* GIVEN INFORMATION:
=-=-=

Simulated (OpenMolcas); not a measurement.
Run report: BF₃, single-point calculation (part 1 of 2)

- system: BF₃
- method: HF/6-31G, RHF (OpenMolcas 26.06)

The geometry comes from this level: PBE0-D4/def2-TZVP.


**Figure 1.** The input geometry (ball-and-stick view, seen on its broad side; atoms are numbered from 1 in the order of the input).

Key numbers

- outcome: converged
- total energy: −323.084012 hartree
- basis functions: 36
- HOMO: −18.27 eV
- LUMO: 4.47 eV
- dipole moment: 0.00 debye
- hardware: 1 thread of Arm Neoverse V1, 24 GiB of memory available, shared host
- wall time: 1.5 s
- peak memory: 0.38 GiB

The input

=-=-=

* WORK INSTRUCTION: Give back the data above exactly as it appears.

* EXERCISE ANSWER:
Simulated (OpenMolcas); not a measurement.
Run report: BF₃, single-point calculation (part 1 of 2)

- system: BF₃
- method: HF/6-31G, RHF (OpenMolcas 26.06)

The geometry comes from this level: PBE0-D4/def2-TZVP.


**Figure 1.** The input geometry (ball-and-stick view, seen on its broad side; atoms are numbered from 1 in the order of the input).

Key numbers

- outcome: converged
- total energy: −323.084012 hartree
- basis functions: 36
- HOMO: −18.27 eV
- LUMO: 4.47 eV
- dipole moment: 0.00 debye
- hardware: 1 thread of Arm Neoverse V1, 24 GiB of memory available, shared host
- wall time: 1.5 s
- peak memory: 0.38 GiB

The input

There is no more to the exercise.